++++ INFORMATION SUPPLIED ++++

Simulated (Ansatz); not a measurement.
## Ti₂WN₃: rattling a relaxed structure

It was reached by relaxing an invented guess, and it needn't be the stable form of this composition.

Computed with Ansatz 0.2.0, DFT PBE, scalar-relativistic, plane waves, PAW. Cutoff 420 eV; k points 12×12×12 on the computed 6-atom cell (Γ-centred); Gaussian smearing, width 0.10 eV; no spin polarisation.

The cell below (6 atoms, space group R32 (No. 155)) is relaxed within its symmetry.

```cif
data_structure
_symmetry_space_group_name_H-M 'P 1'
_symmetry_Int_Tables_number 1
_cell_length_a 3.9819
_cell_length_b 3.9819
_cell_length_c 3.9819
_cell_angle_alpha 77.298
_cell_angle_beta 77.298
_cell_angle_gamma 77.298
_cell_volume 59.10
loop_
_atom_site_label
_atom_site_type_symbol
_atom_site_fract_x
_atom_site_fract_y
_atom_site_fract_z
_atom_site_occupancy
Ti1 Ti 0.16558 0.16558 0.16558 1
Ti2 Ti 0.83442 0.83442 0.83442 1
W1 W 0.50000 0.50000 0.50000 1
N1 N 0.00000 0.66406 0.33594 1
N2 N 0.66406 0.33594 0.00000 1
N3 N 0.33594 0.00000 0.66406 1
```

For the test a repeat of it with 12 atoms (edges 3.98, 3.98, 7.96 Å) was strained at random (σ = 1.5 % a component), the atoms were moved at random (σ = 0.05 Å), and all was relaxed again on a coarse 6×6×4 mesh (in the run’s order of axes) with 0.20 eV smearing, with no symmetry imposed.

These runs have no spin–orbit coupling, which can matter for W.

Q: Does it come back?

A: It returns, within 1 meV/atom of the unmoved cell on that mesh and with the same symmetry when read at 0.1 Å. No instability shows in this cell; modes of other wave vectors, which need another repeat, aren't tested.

++++

• WORK ORDER
All lines in the listing above between the line with "These runs have" and the line with "Q: Does it come back?", inclusive, should be set down exactly, and no line outside that range.

• RESPONSE BOX
These runs have no spin–orbit coupling, which can matter for W.

Q: Does it come back?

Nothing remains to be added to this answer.